### Work instruction
All of the records should be given again exactly as they appear.

[Start of Attachment]
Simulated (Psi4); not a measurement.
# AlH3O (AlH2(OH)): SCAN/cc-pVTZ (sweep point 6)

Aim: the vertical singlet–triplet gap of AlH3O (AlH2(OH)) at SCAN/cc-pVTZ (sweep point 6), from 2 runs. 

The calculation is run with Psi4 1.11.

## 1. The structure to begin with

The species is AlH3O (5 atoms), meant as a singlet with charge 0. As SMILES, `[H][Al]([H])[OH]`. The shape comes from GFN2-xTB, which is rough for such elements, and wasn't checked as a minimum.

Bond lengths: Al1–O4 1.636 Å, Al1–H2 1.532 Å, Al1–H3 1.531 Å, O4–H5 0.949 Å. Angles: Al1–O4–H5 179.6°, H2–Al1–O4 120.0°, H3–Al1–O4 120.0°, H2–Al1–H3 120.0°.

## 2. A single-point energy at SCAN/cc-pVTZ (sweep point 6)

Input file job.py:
[End of Attachment]

### Answer space
Simulated (Psi4); not a measurement.
# AlH3O (AlH2(OH)): SCAN/cc-pVTZ (sweep point 6)

Aim: the vertical singlet–triplet gap of AlH3O (AlH2(OH)) at SCAN/cc-pVTZ (sweep point 6), from 2 runs. 

The calculation is run with Psi4 1.11.

## 1. The structure to begin with

The species is AlH3O (5 atoms), meant as a singlet with charge 0. As SMILES, `[H][Al]([H])[OH]`. The shape comes from GFN2-xTB, which is rough for such elements, and wasn't checked as a minimum.

Bond lengths: Al1–O4 1.636 Å, Al1–H2 1.532 Å, Al1–H3 1.531 Å, O4–H5 0.949 Å. Angles: Al1–O4–H5 179.6°, H2–Al1–O4 120.0°, H3–Al1–O4 120.0°, H2–Al1–H3 120.0°.

## 2. A single-point energy at SCAN/cc-pVTZ (sweep point 6)

Input file job.py:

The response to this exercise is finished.